EXERCISE DATA Block Start

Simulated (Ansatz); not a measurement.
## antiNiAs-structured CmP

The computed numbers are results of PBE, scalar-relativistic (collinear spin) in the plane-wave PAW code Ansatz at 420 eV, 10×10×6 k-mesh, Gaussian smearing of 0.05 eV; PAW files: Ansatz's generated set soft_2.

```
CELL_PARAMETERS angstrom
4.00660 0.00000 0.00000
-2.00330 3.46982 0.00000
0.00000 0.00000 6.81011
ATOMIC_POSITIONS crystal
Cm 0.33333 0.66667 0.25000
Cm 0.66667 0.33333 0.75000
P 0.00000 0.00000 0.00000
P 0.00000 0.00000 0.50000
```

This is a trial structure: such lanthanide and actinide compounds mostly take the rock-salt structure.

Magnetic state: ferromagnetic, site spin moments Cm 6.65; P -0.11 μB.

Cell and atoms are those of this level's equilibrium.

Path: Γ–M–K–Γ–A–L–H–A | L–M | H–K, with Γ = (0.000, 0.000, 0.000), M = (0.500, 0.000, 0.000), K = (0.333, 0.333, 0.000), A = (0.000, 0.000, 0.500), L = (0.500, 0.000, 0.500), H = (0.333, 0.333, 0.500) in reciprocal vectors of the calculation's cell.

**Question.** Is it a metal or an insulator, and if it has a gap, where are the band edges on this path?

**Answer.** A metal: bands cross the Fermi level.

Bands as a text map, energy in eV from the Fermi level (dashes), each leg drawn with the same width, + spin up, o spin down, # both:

EXERCISE DATA Block End

WORK ITEM: Each line from the top of the records down to the one with "Cell and atoms" must be retyped exactly; include both ends and nothing else.

RESPONSE:
Simulated (Ansatz); not a measurement.
## antiNiAs-structured CmP

The computed numbers are results of PBE, scalar-relativistic (collinear spin) in the plane-wave PAW code Ansatz at 420 eV, 10×10×6 k-mesh, Gaussian smearing of 0.05 eV; PAW files: Ansatz's generated set soft_2.

```
CELL_PARAMETERS angstrom
4.00660 0.00000 0.00000
-2.00330 3.46982 0.00000
0.00000 0.00000 6.81011
ATOMIC_POSITIONS crystal
Cm 0.33333 0.66667 0.25000
Cm 0.66667 0.33333 0.75000
P 0.00000 0.00000 0.00000
P 0.00000 0.00000 0.50000
```

This is a trial structure: such lanthanide and actinide compounds mostly take the rock-salt structure.

Magnetic state: ferromagnetic, site spin moments Cm 6.65; P -0.11 μB.

Cell and atoms are those of this level's equilibrium.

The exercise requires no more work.